## Work instruction
Please restate each entry word for word.

## Record excerpts
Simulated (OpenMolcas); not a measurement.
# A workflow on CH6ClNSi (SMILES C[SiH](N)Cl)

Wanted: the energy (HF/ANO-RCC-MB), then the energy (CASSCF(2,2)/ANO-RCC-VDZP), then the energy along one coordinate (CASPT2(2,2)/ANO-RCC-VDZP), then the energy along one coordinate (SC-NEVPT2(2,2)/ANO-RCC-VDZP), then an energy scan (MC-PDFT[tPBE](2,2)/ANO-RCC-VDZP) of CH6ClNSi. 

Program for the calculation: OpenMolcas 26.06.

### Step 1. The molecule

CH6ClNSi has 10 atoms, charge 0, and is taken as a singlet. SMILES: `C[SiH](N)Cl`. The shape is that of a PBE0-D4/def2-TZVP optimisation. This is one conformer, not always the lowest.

## Response area
Simulated (OpenMolcas); not a measurement.
# A workflow on CH6ClNSi (SMILES C[SiH](N)Cl)

Wanted: the energy (HF/ANO-RCC-MB), then the energy (CASSCF(2,2)/ANO-RCC-VDZP), then the energy along one coordinate (CASPT2(2,2)/ANO-RCC-VDZP), then the energy along one coordinate (SC-NEVPT2(2,2)/ANO-RCC-VDZP), then an energy scan (MC-PDFT[tPBE](2,2)/ANO-RCC-VDZP) of CH6ClNSi. 

Program for the calculation: OpenMolcas 26.06.

### Step 1. The molecule

CH6ClNSi has 10 atoms, charge 0, and is taken as a singlet. SMILES: `C[SiH](N)Cl`. The shape is that of a PBE0-D4/def2-TZVP optimisation. This is one conformer, not always the lowest.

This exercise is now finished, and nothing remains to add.